ACTIVITY. For the material below, return exactly the lines starting at the one holding "-0.66 | -11.8 |" and ending at the one holding "-2.68 | 1.23 |", counting both as part of the range.

= = = = =

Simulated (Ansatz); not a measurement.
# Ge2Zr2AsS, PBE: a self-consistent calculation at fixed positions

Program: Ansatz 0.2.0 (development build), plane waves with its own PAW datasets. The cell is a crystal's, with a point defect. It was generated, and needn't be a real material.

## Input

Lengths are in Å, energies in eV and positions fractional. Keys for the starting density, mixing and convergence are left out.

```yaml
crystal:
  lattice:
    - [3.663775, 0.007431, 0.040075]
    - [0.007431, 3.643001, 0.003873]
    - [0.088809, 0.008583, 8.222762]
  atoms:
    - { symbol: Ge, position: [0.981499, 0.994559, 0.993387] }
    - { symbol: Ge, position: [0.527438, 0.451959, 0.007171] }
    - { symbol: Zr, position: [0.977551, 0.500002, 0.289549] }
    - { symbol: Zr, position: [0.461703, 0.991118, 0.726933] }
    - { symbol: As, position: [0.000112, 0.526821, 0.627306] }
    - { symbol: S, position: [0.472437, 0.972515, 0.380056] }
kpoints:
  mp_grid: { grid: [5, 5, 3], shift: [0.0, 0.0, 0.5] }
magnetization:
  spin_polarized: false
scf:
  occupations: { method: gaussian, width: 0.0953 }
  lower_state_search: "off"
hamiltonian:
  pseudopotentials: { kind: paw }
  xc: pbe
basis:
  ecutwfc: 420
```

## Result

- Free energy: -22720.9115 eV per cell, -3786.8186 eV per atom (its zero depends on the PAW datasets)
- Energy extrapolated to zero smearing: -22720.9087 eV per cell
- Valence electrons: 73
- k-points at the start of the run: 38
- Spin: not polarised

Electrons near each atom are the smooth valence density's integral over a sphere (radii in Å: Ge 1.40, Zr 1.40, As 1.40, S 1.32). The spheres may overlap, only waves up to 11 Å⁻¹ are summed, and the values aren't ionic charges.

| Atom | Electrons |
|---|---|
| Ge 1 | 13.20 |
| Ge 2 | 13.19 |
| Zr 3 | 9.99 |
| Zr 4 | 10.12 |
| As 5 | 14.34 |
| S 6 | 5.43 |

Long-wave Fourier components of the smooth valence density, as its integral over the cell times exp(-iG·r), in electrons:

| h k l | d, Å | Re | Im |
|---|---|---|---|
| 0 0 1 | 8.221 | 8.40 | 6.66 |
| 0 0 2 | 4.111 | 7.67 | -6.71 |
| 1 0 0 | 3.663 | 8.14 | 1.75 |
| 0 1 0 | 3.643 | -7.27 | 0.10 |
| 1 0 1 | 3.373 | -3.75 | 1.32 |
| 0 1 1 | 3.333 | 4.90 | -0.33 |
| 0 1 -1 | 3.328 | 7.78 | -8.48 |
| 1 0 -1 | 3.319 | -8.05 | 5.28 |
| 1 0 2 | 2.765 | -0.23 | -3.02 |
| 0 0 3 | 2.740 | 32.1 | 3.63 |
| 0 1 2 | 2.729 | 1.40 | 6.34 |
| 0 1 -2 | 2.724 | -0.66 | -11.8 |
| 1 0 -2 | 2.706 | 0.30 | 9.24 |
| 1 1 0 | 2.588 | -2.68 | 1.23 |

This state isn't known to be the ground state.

= = = = =

TASK SOLUTION.
| 0 1 -2 | 2.724 | -0.66 | -11.8 |
| 1 0 -2 | 2.706 | 0.30 | 9.24 |
| 1 1 0 | 2.588 | -2.68 | 1.23 |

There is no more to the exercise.